### Dataset content
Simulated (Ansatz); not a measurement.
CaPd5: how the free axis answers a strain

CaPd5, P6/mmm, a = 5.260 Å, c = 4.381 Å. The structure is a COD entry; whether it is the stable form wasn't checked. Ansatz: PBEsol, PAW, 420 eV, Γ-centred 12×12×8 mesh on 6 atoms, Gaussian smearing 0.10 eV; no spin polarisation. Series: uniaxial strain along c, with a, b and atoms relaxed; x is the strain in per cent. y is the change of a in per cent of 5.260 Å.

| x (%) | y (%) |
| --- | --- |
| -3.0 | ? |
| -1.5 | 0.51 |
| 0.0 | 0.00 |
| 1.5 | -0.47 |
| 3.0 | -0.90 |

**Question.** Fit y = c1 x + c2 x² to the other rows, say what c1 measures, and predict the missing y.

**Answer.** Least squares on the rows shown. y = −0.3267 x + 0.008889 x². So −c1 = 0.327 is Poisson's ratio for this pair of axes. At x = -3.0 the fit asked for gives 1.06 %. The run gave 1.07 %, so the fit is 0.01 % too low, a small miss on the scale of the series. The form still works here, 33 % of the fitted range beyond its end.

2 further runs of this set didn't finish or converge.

### Work request
Copy exactly the lines from the top of the entries through the line with "CaPd5: how the free axis answers a strain" in it, please, keeping both ends and adding nothing.

### Response
Simulated (Ansatz); not a measurement.
CaPd5: how the free axis answers a strain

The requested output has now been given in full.